WORK ITEM: Extract exactly those lines that lie between the start of the material and the line with "Symmetry: Fm-3m, No.", including both boundary lines and no others.

DATA FOR ANALYSIS:
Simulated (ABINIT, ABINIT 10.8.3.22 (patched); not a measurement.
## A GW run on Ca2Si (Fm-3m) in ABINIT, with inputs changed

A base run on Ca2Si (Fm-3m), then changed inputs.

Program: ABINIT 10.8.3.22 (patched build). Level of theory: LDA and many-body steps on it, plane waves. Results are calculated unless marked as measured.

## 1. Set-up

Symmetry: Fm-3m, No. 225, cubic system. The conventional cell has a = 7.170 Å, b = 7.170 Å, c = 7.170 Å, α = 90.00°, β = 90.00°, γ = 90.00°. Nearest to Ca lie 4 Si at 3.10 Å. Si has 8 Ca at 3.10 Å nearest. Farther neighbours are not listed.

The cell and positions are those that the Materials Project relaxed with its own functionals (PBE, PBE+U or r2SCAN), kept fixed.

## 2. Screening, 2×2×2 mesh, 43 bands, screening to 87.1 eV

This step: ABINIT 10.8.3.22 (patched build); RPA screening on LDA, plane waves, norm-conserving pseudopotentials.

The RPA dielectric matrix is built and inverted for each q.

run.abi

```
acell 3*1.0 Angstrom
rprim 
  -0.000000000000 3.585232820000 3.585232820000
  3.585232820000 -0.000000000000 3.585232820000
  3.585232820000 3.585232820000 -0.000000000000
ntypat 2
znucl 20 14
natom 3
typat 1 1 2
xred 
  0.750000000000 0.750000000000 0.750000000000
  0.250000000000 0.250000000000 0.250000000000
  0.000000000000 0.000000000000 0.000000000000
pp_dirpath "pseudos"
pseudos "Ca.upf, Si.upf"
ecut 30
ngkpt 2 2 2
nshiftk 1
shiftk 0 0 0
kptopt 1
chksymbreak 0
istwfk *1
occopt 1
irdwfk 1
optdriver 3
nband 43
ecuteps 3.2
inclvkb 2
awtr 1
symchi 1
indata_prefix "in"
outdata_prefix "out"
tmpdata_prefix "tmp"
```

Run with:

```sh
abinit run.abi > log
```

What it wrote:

WORKED SOLUTION:
Simulated (ABINIT, ABINIT 10.8.3.22 (patched); not a measurement.
## A GW run on Ca2Si (Fm-3m) in ABINIT, with inputs changed

A base run on Ca2Si (Fm-3m), then changed inputs.

Program: ABINIT 10.8.3.22 (patched build). Level of theory: LDA and many-body steps on it, plane waves. Results are calculated unless marked as measured.

## 1. Set-up

Symmetry: Fm-3m, No. 225, cubic system. The conventional cell has a = 7.170 Å, b = 7.170 Å, c = 7.170 Å, α = 90.00°, β = 90.00°, γ = 90.00°. Nearest to Ca lie 4 Si at 3.10 Å. Si has 8 Ca at 3.10 Å nearest. Farther neighbours are not listed.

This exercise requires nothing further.